WORK ORDER ▸
Every entry in the listing is to be reproduced exactly.

DATA UNDER STUDY ▸
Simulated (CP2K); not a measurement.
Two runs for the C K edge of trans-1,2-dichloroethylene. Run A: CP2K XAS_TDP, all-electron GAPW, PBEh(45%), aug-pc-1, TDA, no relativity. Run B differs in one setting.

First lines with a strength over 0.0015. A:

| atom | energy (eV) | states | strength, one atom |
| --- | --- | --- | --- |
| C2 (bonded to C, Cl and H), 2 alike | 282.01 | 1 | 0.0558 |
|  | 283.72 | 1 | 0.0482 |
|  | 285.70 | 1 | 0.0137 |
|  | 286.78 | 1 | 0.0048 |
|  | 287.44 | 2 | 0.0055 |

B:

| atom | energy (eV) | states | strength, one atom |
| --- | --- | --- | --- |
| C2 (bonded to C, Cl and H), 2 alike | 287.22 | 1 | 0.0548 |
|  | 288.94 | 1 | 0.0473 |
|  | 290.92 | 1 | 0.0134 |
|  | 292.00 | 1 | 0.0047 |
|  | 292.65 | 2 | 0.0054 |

YOUR SOLUTION ▸
Simulated (CP2K); not a measurement.
Two runs for the C K edge of trans-1,2-dichloroethylene. Run A: CP2K XAS_TDP, all-electron GAPW, PBEh(45%), aug-pc-1, TDA, no relativity. Run B differs in one setting.

First lines with a strength over 0.0015. A:

| atom | energy (eV) | states | strength, one atom |
| --- | --- | --- | --- |
| C2 (bonded to C, Cl and H), 2 alike | 282.01 | 1 | 0.0558 |
|  | 283.72 | 1 | 0.0482 |
|  | 285.70 | 1 | 0.0137 |
|  | 286.78 | 1 | 0.0048 |
|  | 287.44 | 2 | 0.0055 |

B:

| atom | energy (eV) | states | strength, one atom |
| --- | --- | --- | --- |
| C2 (bonded to C, Cl and H), 2 alike | 287.22 | 1 | 0.0548 |
|  | 288.94 | 1 | 0.0473 |
|  | 290.92 | 1 | 0.0134 |
|  | 292.00 | 1 | 0.0047 |
|  | 292.65 | 2 | 0.0054 |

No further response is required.